## GIVEN RECORDS
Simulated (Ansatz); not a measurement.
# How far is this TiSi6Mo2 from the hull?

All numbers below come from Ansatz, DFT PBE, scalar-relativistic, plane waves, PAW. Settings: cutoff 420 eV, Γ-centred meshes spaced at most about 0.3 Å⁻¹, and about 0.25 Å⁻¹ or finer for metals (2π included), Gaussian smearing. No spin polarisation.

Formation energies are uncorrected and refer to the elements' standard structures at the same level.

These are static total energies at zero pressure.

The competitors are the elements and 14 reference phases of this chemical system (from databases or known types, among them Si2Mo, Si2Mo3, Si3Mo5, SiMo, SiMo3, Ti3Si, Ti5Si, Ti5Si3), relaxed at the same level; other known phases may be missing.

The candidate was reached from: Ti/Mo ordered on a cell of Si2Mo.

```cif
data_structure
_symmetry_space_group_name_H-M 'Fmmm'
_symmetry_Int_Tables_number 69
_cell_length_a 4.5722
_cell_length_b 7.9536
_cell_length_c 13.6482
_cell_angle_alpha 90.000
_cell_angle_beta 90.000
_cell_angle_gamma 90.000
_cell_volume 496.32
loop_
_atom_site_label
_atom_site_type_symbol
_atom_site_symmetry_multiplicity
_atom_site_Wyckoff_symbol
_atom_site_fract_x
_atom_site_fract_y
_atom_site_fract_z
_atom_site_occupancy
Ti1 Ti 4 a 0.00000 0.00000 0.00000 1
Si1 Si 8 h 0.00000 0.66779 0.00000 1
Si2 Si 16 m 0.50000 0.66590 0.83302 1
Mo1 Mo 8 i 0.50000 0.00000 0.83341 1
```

## BRIEF
Every record is to be repeated exactly as it stands above.

## WORKED SOLUTION
Simulated (Ansatz); not a measurement.
# How far is this TiSi6Mo2 from the hull?

All numbers below come from Ansatz, DFT PBE, scalar-relativistic, plane waves, PAW. Settings: cutoff 420 eV, Γ-centred meshes spaced at most about 0.3 Å⁻¹, and about 0.25 Å⁻¹ or finer for metals (2π included), Gaussian smearing. No spin polarisation.

Formation energies are uncorrected and refer to the elements' standard structures at the same level.

These are static total energies at zero pressure.

The competitors are the elements and 14 reference phases of this chemical system (from databases or known types, among them Si2Mo, Si2Mo3, Si3Mo5, SiMo, SiMo3, Ti3Si, Ti5Si, Ti5Si3), relaxed at the same level; other known phases may be missing.

The candidate was reached from: Ti/Mo ordered on a cell of Si2Mo.

```cif
data_structure
_symmetry_space_group_name_H-M 'Fmmm'
_symmetry_Int_Tables_number 69
_cell_length_a 4.5722
_cell_length_b 7.9536
_cell_length_c 13.6482
_cell_angle_alpha 90.000
_cell_angle_beta 90.000
_cell_angle_gamma 90.000
_cell_volume 496.32
loop_
_atom_site_label
_atom_site_type_symbol
_atom_site_symmetry_multiplicity
_atom_site_Wyckoff_symbol
_atom_site_fract_x
_atom_site_fract_y
_atom_site_fract_z
_atom_site_occupancy
Ti1 Ti 4 a 0.00000 0.00000 0.00000 1
Si1 Si 8 h 0.00000 0.66779 0.00000 1
Si2 Si 16 m 0.50000 0.66590 0.83302 1
Mo1 Mo 8 i 0.50000 0.00000 0.83341 1
```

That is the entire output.